== Work item ==
Please reproduce the following records exactly, with nothing omitted.

(Data section begins)
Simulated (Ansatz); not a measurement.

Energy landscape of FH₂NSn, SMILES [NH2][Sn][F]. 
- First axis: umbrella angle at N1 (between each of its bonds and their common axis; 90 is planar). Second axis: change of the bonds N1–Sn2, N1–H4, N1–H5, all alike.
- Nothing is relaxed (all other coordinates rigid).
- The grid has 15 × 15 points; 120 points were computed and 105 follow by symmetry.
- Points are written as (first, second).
(Data section ends)

== Your response ==
Simulated (Ansatz); not a measurement.

Energy landscape of FH₂NSn, SMILES [NH2][Sn][F]. 
- First axis: umbrella angle at N1 (between each of its bonds and their common axis; 90 is planar). Second axis: change of the bonds N1–Sn2, N1–H4, N1–H5, all alike.
- Nothing is relaxed (all other coordinates rigid).
- The grid has 15 × 15 points; 120 points were computed and 105 follow by symmetry.
- Points are written as (first, second).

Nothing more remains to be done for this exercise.